→ Work request
Extract the first line through the line containing "The cell comes" from the listing below, exactly as written.

→ Source data
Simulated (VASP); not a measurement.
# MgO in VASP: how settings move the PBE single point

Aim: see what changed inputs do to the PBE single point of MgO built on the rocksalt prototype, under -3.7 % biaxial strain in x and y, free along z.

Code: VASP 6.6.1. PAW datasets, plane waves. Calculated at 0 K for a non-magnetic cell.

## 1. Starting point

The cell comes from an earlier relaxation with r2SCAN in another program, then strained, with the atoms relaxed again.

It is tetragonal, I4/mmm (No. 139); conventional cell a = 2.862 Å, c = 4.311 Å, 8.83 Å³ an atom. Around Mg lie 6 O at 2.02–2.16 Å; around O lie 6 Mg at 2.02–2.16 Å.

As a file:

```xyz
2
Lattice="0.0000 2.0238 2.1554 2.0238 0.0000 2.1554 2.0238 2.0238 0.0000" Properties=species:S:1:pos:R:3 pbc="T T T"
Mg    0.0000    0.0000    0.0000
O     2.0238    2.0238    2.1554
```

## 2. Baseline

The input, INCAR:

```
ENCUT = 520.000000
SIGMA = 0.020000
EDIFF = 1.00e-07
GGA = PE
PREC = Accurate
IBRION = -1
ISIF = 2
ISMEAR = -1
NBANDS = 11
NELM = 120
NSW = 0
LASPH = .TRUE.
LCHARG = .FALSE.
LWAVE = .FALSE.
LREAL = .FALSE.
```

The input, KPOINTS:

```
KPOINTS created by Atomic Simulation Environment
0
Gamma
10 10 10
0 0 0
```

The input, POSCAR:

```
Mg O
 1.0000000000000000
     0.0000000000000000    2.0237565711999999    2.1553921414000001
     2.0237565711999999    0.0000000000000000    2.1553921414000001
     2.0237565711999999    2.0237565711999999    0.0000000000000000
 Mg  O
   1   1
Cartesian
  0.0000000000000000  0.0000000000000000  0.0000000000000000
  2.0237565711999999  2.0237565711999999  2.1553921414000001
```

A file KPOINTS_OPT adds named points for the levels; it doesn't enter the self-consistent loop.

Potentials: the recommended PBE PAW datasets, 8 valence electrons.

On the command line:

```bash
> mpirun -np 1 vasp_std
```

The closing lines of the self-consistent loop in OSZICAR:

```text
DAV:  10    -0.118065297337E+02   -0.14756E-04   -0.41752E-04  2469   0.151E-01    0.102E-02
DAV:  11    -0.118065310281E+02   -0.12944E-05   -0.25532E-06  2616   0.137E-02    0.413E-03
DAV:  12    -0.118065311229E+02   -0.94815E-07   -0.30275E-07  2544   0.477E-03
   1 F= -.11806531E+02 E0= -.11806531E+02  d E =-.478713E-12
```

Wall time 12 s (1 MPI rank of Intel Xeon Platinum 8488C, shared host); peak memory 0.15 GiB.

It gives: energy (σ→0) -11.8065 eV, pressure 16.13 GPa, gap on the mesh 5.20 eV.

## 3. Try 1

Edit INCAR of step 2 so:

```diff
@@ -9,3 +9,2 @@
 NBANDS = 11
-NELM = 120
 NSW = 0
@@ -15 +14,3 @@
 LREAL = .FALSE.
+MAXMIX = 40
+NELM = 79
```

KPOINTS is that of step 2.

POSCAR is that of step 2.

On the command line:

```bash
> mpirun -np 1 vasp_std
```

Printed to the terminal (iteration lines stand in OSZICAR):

→ Exercise solution
Simulated (VASP); not a measurement.
# MgO in VASP: how settings move the PBE single point

Aim: see what changed inputs do to the PBE single point of MgO built on the rocksalt prototype, under -3.7 % biaxial strain in x and y, free along z.

Code: VASP 6.6.1. PAW datasets, plane waves. Calculated at 0 K for a non-magnetic cell.

## 1. Starting point

The cell comes from an earlier relaxation with r2SCAN in another program, then strained, with the atoms relaxed again.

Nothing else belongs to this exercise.